*Required action*.
With the first line as the start and the line containing "Problem. What does" as the end, write out every line of the records exactly.

*Entries shown*.
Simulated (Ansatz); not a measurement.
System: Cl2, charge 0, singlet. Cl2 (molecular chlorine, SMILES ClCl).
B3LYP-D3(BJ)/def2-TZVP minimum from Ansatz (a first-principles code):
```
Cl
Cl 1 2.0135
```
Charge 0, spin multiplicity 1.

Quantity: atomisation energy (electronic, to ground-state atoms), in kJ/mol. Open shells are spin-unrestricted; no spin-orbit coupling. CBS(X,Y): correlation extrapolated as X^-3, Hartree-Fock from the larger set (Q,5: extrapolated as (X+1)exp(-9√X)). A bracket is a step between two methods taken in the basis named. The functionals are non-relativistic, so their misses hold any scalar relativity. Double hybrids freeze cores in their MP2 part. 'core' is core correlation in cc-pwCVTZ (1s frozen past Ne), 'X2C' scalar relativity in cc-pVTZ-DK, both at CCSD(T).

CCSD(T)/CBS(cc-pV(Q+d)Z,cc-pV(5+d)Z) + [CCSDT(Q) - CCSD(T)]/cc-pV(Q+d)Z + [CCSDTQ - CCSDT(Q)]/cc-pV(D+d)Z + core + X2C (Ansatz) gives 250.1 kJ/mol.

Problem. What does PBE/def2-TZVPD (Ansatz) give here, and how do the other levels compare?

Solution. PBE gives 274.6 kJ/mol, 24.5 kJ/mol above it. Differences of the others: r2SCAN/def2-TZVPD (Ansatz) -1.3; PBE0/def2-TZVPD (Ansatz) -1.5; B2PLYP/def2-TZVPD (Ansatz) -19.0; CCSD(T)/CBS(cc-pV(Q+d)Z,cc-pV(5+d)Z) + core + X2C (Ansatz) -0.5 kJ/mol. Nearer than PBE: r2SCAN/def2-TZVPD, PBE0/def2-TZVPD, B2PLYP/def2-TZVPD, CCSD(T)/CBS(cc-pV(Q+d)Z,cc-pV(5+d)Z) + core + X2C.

*Written answer*.
Simulated (Ansatz); not a measurement.
System: Cl2, charge 0, singlet. Cl2 (molecular chlorine, SMILES ClCl).
B3LYP-D3(BJ)/def2-TZVP minimum from Ansatz (a first-principles code):
```
Cl
Cl 1 2.0135
```
Charge 0, spin multiplicity 1.

Quantity: atomisation energy (electronic, to ground-state atoms), in kJ/mol. Open shells are spin-unrestricted; no spin-orbit coupling. CBS(X,Y): correlation extrapolated as X^-3, Hartree-Fock from the larger set (Q,5: extrapolated as (X+1)exp(-9√X)). A bracket is a step between two methods taken in the basis named. The functionals are non-relativistic, so their misses hold any scalar relativity. Double hybrids freeze cores in their MP2 part. 'core' is core correlation in cc-pwCVTZ (1s frozen past Ne), 'X2C' scalar relativity in cc-pVTZ-DK, both at CCSD(T).

CCSD(T)/CBS(cc-pV(Q+d)Z,cc-pV(5+d)Z) + [CCSDT(Q) - CCSD(T)]/cc-pV(Q+d)Z + [CCSDTQ - CCSDT(Q)]/cc-pV(D+d)Z + core + X2C (Ansatz) gives 250.1 kJ/mol.

Problem. What does PBE/def2-TZVPD (Ansatz) give here, and how do the other levels compare?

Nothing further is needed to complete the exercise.